Work order>
Return the lines of the data below exactly. Start at the first and end with the line containing "Q: What does the change do to HOMO and LUMO?".

<<<<
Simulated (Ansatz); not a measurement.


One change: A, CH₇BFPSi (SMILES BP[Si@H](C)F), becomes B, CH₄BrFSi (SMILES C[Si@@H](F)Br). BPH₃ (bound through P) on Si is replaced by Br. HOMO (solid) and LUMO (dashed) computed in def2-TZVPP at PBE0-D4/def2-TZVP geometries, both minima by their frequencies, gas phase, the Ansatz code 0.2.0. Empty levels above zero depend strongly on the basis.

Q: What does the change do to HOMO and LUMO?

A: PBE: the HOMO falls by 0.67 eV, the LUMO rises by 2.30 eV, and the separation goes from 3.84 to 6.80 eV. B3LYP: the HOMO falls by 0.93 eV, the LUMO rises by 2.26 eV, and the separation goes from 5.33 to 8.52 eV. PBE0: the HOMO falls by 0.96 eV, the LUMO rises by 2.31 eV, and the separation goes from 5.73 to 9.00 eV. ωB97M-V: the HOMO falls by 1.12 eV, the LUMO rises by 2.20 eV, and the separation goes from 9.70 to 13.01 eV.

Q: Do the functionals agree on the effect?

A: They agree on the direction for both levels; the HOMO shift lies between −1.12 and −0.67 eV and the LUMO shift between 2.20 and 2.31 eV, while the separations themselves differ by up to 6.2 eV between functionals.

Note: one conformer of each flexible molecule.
>>>>

Task solution>
Simulated (Ansatz); not a measurement.


One change: A, CH₇BFPSi (SMILES BP[Si@H](C)F), becomes B, CH₄BrFSi (SMILES C[Si@@H](F)Br). BPH₃ (bound through P) on Si is replaced by Br. HOMO (solid) and LUMO (dashed) computed in def2-TZVPP at PBE0-D4/def2-TZVP geometries, both minima by their frequencies, gas phase, the Ansatz code 0.2.0. Empty levels above zero depend strongly on the basis.

Q: What does the change do to HOMO and LUMO?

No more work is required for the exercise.